▶ **Exercise**
Please give the listing again, word for word, with nothing left out.

▶ **Data**
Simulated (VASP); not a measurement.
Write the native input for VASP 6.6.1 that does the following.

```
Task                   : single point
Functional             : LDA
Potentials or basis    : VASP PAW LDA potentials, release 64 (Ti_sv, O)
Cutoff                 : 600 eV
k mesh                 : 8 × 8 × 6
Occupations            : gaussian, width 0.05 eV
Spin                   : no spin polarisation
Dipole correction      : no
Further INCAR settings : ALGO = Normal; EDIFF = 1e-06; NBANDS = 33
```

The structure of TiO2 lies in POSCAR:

▶ **Task solution**
Simulated (VASP); not a measurement.
Write the native input for VASP 6.6.1 that does the following.

```
Task                   : single point
Functional             : LDA
Potentials or basis    : VASP PAW LDA potentials, release 64 (Ti_sv, O)
Cutoff                 : 600 eV
k mesh                 : 8 × 8 × 6
Occupations            : gaussian, width 0.05 eV
Spin                   : no spin polarisation
Dipole correction      : no
Further INCAR settings : ALGO = Normal; EDIFF = 1e-06; NBANDS = 33
```

The structure of TiO2 lies in POSCAR:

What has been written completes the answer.